• _Exercise_: Retype, word for word, every line from the one holding "Result: at Γ." through the one holding "Potentials: the later" in the entries below, both included, and only those lines.

*** Data listing

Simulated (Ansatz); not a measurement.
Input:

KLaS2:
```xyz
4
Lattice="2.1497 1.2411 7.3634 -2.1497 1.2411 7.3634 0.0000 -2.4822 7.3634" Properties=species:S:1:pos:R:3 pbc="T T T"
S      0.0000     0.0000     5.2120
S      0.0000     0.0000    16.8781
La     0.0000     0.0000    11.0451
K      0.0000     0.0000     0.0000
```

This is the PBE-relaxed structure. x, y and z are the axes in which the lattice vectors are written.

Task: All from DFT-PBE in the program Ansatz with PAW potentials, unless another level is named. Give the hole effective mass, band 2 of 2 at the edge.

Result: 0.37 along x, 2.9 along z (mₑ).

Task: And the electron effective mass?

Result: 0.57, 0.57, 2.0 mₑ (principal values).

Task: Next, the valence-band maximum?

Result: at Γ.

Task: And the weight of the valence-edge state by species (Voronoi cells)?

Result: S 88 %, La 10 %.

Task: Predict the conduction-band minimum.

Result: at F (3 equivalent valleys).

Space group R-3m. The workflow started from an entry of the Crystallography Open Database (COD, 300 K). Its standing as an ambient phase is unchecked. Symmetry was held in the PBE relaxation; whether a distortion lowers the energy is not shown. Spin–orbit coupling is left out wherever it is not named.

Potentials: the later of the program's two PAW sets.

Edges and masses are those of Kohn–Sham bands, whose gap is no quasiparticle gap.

******

• _Result_:
Result: at Γ.

Task: And the weight of the valence-edge state by species (Voronoi cells)?

Result: S 88 %, La 10 %.

Task: Predict the conduction-band minimum.

Result: at F (3 equivalent valleys).

Space group R-3m. The workflow started from an entry of the Crystallography Open Database (COD, 300 K). Its standing as an ambient phase is unchecked. Symmetry was held in the PBE relaxation; whether a distortion lowers the energy is not shown. Spin–orbit coupling is left out wherever it is not named.

Potentials: the later of the program's two PAW sets.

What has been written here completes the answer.